* _WORK INSTRUCTION_
Starting at the first line of the entries below, output every line exactly, up to and including the line with "# La2Nb2, r2SCAN: a".

* _INFORMATION SHOWN_
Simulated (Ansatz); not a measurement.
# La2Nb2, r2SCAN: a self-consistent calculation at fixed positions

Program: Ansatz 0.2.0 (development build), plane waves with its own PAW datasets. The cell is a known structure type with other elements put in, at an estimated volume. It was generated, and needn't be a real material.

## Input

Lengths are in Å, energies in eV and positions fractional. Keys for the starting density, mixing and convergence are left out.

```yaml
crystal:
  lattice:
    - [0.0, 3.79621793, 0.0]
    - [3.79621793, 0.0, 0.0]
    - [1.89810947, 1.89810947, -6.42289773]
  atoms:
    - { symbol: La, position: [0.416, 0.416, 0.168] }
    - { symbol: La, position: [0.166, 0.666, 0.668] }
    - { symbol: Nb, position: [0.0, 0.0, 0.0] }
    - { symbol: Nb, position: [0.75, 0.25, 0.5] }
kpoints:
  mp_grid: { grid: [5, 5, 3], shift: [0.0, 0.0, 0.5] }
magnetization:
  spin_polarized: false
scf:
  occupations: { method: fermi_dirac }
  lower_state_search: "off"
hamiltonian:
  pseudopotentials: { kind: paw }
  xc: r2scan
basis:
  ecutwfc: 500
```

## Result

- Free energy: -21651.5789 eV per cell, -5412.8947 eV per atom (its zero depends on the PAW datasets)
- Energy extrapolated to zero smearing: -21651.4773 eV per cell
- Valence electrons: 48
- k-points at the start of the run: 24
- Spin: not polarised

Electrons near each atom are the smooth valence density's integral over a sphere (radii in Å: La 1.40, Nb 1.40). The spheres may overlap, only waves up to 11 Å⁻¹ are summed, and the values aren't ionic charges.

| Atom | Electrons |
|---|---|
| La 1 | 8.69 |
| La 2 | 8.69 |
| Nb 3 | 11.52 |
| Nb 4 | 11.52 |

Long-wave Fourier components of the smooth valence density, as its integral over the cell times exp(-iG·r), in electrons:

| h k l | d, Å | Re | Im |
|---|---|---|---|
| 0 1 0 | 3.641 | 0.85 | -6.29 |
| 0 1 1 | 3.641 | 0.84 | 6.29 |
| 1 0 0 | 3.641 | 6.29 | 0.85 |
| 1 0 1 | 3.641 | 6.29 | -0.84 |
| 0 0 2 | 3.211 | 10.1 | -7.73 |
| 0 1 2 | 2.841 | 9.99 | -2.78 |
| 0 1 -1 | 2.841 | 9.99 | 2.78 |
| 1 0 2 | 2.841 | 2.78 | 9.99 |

* _WORKED SOLUTION_
Simulated (Ansatz); not a measurement.
# La2Nb2, r2SCAN: a self-consistent calculation at fixed positions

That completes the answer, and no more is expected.